··· Records shown ···

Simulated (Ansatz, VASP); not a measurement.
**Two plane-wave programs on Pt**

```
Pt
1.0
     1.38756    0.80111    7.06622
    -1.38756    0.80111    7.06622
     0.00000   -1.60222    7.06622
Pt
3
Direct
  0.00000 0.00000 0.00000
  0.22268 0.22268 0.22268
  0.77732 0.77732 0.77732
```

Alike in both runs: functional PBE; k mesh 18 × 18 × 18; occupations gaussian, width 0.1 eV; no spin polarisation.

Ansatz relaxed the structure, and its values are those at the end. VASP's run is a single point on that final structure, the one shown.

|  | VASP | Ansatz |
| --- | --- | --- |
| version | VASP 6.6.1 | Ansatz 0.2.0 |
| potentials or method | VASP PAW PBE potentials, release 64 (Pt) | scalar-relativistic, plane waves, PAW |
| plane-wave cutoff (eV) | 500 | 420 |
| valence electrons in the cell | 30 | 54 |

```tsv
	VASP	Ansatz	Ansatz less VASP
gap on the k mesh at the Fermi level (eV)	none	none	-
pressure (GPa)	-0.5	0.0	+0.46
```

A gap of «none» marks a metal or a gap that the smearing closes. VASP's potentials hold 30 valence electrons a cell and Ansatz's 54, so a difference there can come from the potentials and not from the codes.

···

* [Task item]
Out of the material above, output word for word the line with "Alike in both", the line with "VASP | Ansatz |", and all lines between them, with nothing else.

* [Task solution]
Alike in both runs: functional PBE; k mesh 18 × 18 × 18; occupations gaussian, width 0.1 eV; no spin polarisation.

Ansatz relaxed the structure, and its values are those at the end. VASP's run is a single point on that final structure, the one shown.

|  | VASP | Ansatz |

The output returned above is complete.